┌─ Supplied information

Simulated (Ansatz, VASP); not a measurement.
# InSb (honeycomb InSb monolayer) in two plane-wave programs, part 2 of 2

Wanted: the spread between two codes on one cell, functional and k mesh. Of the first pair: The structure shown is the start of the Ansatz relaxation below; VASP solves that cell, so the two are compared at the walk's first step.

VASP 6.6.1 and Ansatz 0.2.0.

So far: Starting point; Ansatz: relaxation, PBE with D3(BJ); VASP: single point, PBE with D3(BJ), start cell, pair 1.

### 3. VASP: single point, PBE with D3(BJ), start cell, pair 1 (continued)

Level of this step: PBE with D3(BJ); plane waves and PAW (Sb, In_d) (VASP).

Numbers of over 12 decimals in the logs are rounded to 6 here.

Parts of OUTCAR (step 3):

└─

▶ _Assigned task_
Retype, exactly and in full, the lines above from the one containing "### 3. VASP: single" through the one containing "Numbers of over".

▶ _Answer space_
### 3. VASP: single point, PBE with D3(BJ), start cell, pair 1 (continued)

Level of this step: PBE with D3(BJ); plane waves and PAW (Sb, In_d) (VASP).

Numbers of over 12 decimals in the logs are rounded to 6 here.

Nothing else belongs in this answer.